+++++

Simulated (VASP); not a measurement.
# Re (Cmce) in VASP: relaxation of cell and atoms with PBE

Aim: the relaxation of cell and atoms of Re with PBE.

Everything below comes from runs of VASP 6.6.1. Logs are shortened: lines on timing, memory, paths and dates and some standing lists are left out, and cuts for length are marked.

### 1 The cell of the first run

+++++

Extract the data in full. Keep it word for word.

Simulated (VASP); not a measurement.
# Re (Cmce) in VASP: relaxation of cell and atoms with PBE

Aim: the relaxation of cell and atoms of Re with PBE.

Everything below comes from runs of VASP 6.6.1. Logs are shortened: lines on timing, memory, paths and dates and some standing lists are left out, and cuts for length are marked.

### 1 The cell of the first run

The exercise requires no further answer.